◆ Assigned task ◆
Start at the first line of the listing below. Write out each line exactly, stopping after the one that contains "With the density".

*** Opening of Dataset extract ***

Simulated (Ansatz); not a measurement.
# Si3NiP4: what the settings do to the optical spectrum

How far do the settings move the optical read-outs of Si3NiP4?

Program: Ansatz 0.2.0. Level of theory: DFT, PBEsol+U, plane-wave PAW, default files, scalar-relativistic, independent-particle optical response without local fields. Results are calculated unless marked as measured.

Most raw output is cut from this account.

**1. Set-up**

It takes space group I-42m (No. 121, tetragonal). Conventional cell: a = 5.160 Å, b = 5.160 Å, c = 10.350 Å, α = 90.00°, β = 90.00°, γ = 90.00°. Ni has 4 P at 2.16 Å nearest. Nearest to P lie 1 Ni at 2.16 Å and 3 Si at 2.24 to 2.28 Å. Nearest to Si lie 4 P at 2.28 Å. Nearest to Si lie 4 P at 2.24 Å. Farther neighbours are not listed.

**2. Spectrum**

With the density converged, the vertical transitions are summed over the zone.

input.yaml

*** Close of Dataset extract ***

◆ Exercise response ◆
Simulated (Ansatz); not a measurement.
# Si3NiP4: what the settings do to the optical spectrum

How far do the settings move the optical read-outs of Si3NiP4?

Program: Ansatz 0.2.0. Level of theory: DFT, PBEsol+U, plane-wave PAW, default files, scalar-relativistic, independent-particle optical response without local fields. Results are calculated unless marked as measured.

Most raw output is cut from this account.

**1. Set-up**

It takes space group I-42m (No. 121, tetragonal). Conventional cell: a = 5.160 Å, b = 5.160 Å, c = 10.350 Å, α = 90.00°, β = 90.00°, γ = 90.00°. Ni has 4 P at 2.16 Å nearest. Nearest to P lie 1 Ni at 2.16 Å and 3 Si at 2.24 to 2.28 Å. Nearest to Si lie 4 P at 2.28 Å. Nearest to Si lie 4 P at 2.24 Å. Farther neighbours are not listed.

**2. Spectrum**

With the density converged, the vertical transitions are summed over the zone.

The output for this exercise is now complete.